Segment Open
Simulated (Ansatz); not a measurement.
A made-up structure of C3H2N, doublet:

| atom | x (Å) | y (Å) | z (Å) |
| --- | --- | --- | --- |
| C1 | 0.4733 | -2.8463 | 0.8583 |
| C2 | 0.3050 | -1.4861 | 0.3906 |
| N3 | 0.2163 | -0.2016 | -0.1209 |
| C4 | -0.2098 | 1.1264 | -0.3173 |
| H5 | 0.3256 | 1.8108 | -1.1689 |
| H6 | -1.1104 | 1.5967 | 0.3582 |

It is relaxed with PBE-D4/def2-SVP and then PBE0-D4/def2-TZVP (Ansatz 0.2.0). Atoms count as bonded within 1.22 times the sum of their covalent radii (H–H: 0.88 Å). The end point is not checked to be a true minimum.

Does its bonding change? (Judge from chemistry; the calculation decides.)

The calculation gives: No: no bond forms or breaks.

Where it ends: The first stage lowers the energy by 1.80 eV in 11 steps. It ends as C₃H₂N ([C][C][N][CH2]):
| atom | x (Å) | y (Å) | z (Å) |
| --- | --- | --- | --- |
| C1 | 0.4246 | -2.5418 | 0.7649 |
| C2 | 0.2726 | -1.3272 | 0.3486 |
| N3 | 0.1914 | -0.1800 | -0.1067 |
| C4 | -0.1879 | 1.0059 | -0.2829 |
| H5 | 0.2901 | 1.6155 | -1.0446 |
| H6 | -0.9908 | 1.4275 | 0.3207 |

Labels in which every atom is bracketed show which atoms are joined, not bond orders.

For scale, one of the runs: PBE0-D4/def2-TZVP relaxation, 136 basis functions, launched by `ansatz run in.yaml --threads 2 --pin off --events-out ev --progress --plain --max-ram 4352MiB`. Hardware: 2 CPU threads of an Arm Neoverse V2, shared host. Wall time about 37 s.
Segment Closed

Assignment. Quote the data above verbatim from its first line to the line that includes "The calculation gives: No: no", with both boundary lines retained.

Expected answer.
Simulated (Ansatz); not a measurement.
A made-up structure of C3H2N, doublet:

| atom | x (Å) | y (Å) | z (Å) |
| --- | --- | --- | --- |
| C1 | 0.4733 | -2.8463 | 0.8583 |
| C2 | 0.3050 | -1.4861 | 0.3906 |
| N3 | 0.2163 | -0.2016 | -0.1209 |
| C4 | -0.2098 | 1.1264 | -0.3173 |
| H5 | 0.3256 | 1.8108 | -1.1689 |
| H6 | -1.1104 | 1.5967 | 0.3582 |

It is relaxed with PBE-D4/def2-SVP and then PBE0-D4/def2-TZVP (Ansatz 0.2.0). Atoms count as bonded within 1.22 times the sum of their covalent radii (H–H: 0.88 Å). The end point is not checked to be a true minimum.

Does its bonding change? (Judge from chemistry; the calculation decides.)

The calculation gives: No: no bond forms or breaks.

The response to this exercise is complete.